### [Data excerpts]
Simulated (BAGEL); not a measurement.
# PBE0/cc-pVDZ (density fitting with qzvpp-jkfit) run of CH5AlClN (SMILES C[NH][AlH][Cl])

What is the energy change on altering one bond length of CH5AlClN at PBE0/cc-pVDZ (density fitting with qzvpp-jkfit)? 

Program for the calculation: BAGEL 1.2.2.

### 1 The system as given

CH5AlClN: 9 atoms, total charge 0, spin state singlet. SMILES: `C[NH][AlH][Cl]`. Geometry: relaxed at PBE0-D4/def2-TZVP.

### [Required action]
All of the data must be returned exactly.

### [Your response]
Simulated (BAGEL); not a measurement.
# PBE0/cc-pVDZ (density fitting with qzvpp-jkfit) run of CH5AlClN (SMILES C[NH][AlH][Cl])

What is the energy change on altering one bond length of CH5AlClN at PBE0/cc-pVDZ (density fitting with qzvpp-jkfit)? 

Program for the calculation: BAGEL 1.2.2.

### 1 The system as given

CH5AlClN: 9 atoms, total charge 0, spin state singlet. SMILES: `C[NH][AlH][Cl]`. Geometry: relaxed at PBE0-D4/def2-TZVP.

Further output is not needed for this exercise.